REQUIRED ACTION: Reproduce the data exactly as it stands.

---- EXCERPTED DATA

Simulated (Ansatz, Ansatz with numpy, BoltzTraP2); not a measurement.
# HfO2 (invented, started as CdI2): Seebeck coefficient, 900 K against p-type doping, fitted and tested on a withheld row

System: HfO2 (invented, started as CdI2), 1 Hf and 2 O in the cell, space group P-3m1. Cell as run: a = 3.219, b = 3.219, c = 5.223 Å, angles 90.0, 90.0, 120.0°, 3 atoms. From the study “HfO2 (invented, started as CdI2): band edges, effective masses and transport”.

--------

RESPONSE:
Simulated (Ansatz, Ansatz with numpy, BoltzTraP2); not a measurement.
# HfO2 (invented, started as CdI2): Seebeck coefficient, 900 K against p-type doping, fitted and tested on a withheld row

System: HfO2 (invented, started as CdI2), 1 Hf and 2 O in the cell, space group P-3m1. Cell as run: a = 3.219, b = 3.219, c = 5.223 Å, angles 90.0, 90.0, 120.0°, 3 atoms. From the study “HfO2 (invented, started as CdI2): band edges, effective masses and transport”.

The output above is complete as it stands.